### WORK INSTRUCTION
An exact copy of each record is required.

=== Begin Enclosure ===

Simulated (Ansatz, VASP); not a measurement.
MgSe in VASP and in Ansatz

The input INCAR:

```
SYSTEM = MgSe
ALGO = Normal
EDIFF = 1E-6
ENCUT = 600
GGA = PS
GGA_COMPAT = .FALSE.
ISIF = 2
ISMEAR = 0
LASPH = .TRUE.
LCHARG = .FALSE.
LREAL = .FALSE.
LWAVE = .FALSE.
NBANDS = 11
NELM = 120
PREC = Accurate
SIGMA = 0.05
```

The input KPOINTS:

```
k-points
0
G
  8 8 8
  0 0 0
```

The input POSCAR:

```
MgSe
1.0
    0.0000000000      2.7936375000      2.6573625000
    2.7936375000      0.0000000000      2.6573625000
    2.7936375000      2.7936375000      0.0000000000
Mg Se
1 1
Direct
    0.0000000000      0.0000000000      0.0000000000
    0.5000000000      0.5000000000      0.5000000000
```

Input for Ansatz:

=== End Enclosure ===

### TASK ANSWER
Simulated (Ansatz, VASP); not a measurement.
MgSe in VASP and in Ansatz

The input INCAR:

```
SYSTEM = MgSe
ALGO = Normal
EDIFF = 1E-6
ENCUT = 600
GGA = PS
GGA_COMPAT = .FALSE.
ISIF = 2
ISMEAR = 0
LASPH = .TRUE.
LCHARG = .FALSE.
LREAL = .FALSE.
LWAVE = .FALSE.
NBANDS = 11
NELM = 120
PREC = Accurate
SIGMA = 0.05
```

The input KPOINTS:

```
k-points
0
G
  8 8 8
  0 0 0
```

The input POSCAR:

```
MgSe
1.0
    0.0000000000      2.7936375000      2.6573625000
    2.7936375000      0.0000000000      2.6573625000
    2.7936375000      2.7936375000      0.0000000000
Mg Se
1 1
Direct
    0.0000000000      0.0000000000      0.0000000000
    0.5000000000      0.5000000000      0.5000000000
```

Input for Ansatz:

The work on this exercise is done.